(DATASET)

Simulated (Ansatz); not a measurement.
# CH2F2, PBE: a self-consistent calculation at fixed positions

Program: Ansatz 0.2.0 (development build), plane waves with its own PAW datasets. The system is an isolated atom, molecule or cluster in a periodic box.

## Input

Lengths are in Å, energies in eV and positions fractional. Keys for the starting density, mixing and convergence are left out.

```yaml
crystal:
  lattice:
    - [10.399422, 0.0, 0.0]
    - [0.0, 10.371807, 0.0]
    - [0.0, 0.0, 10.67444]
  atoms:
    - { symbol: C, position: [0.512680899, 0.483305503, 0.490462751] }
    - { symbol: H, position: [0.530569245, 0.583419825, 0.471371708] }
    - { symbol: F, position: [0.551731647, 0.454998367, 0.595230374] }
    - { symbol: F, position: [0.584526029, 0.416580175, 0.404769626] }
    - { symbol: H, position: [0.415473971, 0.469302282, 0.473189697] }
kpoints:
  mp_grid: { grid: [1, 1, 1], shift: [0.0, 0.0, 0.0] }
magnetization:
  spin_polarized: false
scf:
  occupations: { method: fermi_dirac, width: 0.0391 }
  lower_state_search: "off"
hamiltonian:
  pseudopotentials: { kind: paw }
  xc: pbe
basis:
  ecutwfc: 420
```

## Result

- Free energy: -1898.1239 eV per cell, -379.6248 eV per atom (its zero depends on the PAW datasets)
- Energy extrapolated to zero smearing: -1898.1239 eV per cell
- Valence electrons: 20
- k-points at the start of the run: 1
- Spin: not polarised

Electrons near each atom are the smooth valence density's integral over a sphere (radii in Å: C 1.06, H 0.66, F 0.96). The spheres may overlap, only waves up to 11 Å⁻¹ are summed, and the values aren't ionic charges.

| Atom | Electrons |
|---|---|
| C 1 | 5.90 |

(End DATASET)

▸ **ASSIGNED TASK**: The records above are to be duplicated exactly, every one of them.

▸ **RESPONSE AREA**:
Simulated (Ansatz); not a measurement.
# CH2F2, PBE: a self-consistent calculation at fixed positions

Program: Ansatz 0.2.0 (development build), plane waves with its own PAW datasets. The system is an isolated atom, molecule or cluster in a periodic box.

## Input

Lengths are in Å, energies in eV and positions fractional. Keys for the starting density, mixing and convergence are left out.

```yaml
crystal:
  lattice:
    - [10.399422, 0.0, 0.0]
    - [0.0, 10.371807, 0.0]
    - [0.0, 0.0, 10.67444]
  atoms:
    - { symbol: C, position: [0.512680899, 0.483305503, 0.490462751] }
    - { symbol: H, position: [0.530569245, 0.583419825, 0.471371708] }
    - { symbol: F, position: [0.551731647, 0.454998367, 0.595230374] }
    - { symbol: F, position: [0.584526029, 0.416580175, 0.404769626] }
    - { symbol: H, position: [0.415473971, 0.469302282, 0.473189697] }
kpoints:
  mp_grid: { grid: [1, 1, 1], shift: [0.0, 0.0, 0.0] }
magnetization:
  spin_polarized: false
scf:
  occupations: { method: fermi_dirac, width: 0.0391 }
  lower_state_search: "off"
hamiltonian:
  pseudopotentials: { kind: paw }
  xc: pbe
basis:
  ecutwfc: 420
```

## Result

- Free energy: -1898.1239 eV per cell, -379.6248 eV per atom (its zero depends on the PAW datasets)
- Energy extrapolated to zero smearing: -1898.1239 eV per cell
- Valence electrons: 20
- k-points at the start of the run: 1
- Spin: not polarised

Electrons near each atom are the smooth valence density's integral over a sphere (radii in Å: C 1.06, H 0.66, F 0.96). The spheres may overlap, only waves up to 11 Å⁻¹ are summed, and the values aren't ionic charges.

| Atom | Electrons |
|---|---|
| C 1 | 5.90 |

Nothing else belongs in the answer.